> [BRIEF] Once the records have been read, set every one down as it stands.

****

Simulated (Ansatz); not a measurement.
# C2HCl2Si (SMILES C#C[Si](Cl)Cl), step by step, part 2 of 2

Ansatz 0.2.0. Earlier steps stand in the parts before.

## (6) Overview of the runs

****

> [YOUR SOLUTION]
Simulated (Ansatz); not a measurement.
# C2HCl2Si (SMILES C#C[Si](Cl)Cl), step by step, part 2 of 2

Ansatz 0.2.0. Earlier steps stand in the parts before.

## (6) Overview of the runs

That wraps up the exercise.